→ **Required action**: The stretch from the line with "Contacts: O–Ti at" through the line with "Forces: The largest" in the records below: write it out exactly, and nothing else.

━━━ Exercise data

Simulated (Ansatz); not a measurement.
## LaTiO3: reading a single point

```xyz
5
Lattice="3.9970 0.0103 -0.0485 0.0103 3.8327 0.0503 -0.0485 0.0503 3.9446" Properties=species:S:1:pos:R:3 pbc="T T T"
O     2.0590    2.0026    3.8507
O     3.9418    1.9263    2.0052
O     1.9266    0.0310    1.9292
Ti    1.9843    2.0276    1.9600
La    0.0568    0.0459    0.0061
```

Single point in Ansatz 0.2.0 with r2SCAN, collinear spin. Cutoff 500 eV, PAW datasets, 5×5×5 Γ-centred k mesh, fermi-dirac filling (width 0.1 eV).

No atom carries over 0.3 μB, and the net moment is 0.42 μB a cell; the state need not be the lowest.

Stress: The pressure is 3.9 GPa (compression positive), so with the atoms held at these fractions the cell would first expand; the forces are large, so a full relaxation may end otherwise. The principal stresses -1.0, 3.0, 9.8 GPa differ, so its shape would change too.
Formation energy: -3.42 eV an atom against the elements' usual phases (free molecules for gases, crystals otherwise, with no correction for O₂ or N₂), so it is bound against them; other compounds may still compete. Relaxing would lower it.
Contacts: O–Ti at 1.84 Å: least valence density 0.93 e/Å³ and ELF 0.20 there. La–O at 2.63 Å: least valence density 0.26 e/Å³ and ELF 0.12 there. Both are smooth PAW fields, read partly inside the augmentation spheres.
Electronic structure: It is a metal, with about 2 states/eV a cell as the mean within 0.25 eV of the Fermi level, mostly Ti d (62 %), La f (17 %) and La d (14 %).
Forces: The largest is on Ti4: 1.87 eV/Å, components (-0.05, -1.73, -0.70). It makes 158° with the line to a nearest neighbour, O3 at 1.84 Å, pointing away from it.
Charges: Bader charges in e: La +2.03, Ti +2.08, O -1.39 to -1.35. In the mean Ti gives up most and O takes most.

━━━━━━

→ **Problem solution**:
Contacts: O–Ti at 1.84 Å: least valence density 0.93 e/Å³ and ELF 0.20 there. La–O at 2.63 Å: least valence density 0.26 e/Å³ and ELF 0.12 there. Both are smooth PAW fields, read partly inside the augmentation spheres.
Electronic structure: It is a metal, with about 2 states/eV a cell as the mean within 0.25 eV of the Fermi level, mostly Ti d (62 %), La f (17 %) and La d (14 %).
Forces: The largest is on Ti4: 1.87 eV/Å, components (-0.05, -1.73, -0.70). It makes 158° with the line to a nearest neighbour, O3 at 1.84 Å, pointing away from it.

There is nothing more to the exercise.